* _Action item_
A verbatim reproduction of every entry is the expected answer.

++++++++++

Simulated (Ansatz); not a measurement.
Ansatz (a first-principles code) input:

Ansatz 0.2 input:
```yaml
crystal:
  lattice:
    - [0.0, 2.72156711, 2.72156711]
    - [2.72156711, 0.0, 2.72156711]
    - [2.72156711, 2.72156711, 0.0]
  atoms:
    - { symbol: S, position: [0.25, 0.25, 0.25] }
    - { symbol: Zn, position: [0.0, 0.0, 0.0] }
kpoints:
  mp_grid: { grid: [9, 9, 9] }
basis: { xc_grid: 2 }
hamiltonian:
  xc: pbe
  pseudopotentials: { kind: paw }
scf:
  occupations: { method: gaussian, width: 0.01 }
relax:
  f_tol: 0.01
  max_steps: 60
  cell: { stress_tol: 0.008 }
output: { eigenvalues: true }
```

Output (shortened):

++++++++++

* _Answer space_
Simulated (Ansatz); not a measurement.
Ansatz (a first-principles code) input:

Ansatz 0.2 input:
```yaml
crystal:
  lattice:
    - [0.0, 2.72156711, 2.72156711]
    - [2.72156711, 0.0, 2.72156711]
    - [2.72156711, 2.72156711, 0.0]
  atoms:
    - { symbol: S, position: [0.25, 0.25, 0.25] }
    - { symbol: Zn, position: [0.0, 0.0, 0.0] }
kpoints:
  mp_grid: { grid: [9, 9, 9] }
basis: { xc_grid: 2 }
hamiltonian:
  xc: pbe
  pseudopotentials: { kind: paw }
scf:
  occupations: { method: gaussian, width: 0.01 }
relax:
  f_tol: 0.01
  max_steps: 60
  cell: { stress_tol: 0.008 }
output: { eigenvalues: true }
```

Output (shortened):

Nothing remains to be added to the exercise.